── Information provided ──

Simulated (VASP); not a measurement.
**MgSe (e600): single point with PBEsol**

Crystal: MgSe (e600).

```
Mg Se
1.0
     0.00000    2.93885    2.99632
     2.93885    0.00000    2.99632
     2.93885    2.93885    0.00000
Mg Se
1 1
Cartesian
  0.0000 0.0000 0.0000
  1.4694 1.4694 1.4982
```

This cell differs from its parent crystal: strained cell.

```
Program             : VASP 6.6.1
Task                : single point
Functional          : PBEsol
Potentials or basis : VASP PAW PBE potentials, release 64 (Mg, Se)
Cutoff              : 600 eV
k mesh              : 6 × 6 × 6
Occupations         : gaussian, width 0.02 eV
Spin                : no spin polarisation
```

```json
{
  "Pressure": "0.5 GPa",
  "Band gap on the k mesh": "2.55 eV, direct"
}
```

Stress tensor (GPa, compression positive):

───

§ Requirement:
Reproduce the entries above exactly, starting at their first line and finishing with the line that contains "This cell differs".

§ Answer section:
Simulated (VASP); not a measurement.
**MgSe (e600): single point with PBEsol**

Crystal: MgSe (e600).

```
Mg Se
1.0
     0.00000    2.93885    2.99632
     2.93885    0.00000    2.99632
     2.93885    2.93885    0.00000
Mg Se
1 1
Cartesian
  0.0000 0.0000 0.0000
  1.4694 1.4694 1.4982
```

This cell differs from its parent crystal: strained cell.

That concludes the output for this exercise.